* * * * *

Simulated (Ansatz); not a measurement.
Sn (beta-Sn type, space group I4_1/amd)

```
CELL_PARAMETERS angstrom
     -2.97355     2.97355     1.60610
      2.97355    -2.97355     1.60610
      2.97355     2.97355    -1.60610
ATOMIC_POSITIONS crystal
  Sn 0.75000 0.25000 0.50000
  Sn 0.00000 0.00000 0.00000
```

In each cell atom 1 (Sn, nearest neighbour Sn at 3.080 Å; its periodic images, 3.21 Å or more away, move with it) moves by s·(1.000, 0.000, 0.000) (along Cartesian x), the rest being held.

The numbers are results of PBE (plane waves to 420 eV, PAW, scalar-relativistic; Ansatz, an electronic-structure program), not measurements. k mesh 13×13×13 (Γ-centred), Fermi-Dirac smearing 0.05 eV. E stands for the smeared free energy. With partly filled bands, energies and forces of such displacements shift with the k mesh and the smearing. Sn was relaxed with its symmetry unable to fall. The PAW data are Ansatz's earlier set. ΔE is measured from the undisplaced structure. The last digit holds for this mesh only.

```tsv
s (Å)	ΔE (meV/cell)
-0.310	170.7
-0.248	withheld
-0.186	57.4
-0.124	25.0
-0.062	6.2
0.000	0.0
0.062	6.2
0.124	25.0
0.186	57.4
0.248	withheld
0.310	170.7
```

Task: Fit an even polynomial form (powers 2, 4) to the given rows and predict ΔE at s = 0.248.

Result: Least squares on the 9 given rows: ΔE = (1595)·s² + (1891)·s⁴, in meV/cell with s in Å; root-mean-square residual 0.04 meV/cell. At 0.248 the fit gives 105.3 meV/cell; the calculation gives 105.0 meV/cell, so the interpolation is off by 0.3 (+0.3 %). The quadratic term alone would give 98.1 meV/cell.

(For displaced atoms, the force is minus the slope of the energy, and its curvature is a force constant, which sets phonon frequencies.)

* * * * *

**Required action**
Give again, exactly as written, every line from the first one above through the line that has "Task: Fit an" in it.

**Task response**
Simulated (Ansatz); not a measurement.
Sn (beta-Sn type, space group I4_1/amd)

```
CELL_PARAMETERS angstrom
     -2.97355     2.97355     1.60610
      2.97355    -2.97355     1.60610
      2.97355     2.97355    -1.60610
ATOMIC_POSITIONS crystal
  Sn 0.75000 0.25000 0.50000
  Sn 0.00000 0.00000 0.00000
```

In each cell atom 1 (Sn, nearest neighbour Sn at 3.080 Å; its periodic images, 3.21 Å or more away, move with it) moves by s·(1.000, 0.000, 0.000) (along Cartesian x), the rest being held.

The numbers are results of PBE (plane waves to 420 eV, PAW, scalar-relativistic; Ansatz, an electronic-structure program), not measurements. k mesh 13×13×13 (Γ-centred), Fermi-Dirac smearing 0.05 eV. E stands for the smeared free energy. With partly filled bands, energies and forces of such displacements shift with the k mesh and the smearing. Sn was relaxed with its symmetry unable to fall. The PAW data are Ansatz's earlier set. ΔE is measured from the undisplaced structure. The last digit holds for this mesh only.

```tsv
s (Å)	ΔE (meV/cell)
-0.310	170.7
-0.248	withheld
-0.186	57.4
-0.124	25.0
-0.062	6.2
0.000	0.0
0.062	6.2
0.124	25.0
0.186	57.4
0.248	withheld
0.310	170.7
```

Task: Fit an even polynomial form (powers 2, 4) to the given rows and predict ΔE at s = 0.248.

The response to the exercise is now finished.